**Data section:**
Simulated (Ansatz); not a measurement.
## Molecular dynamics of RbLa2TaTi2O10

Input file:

**Assigned task:** Your reply should be the material above, repeated word for word.

**Expected answer:**
Simulated (Ansatz); not a measurement.
## Molecular dynamics of RbLa2TaTi2O10

Input file:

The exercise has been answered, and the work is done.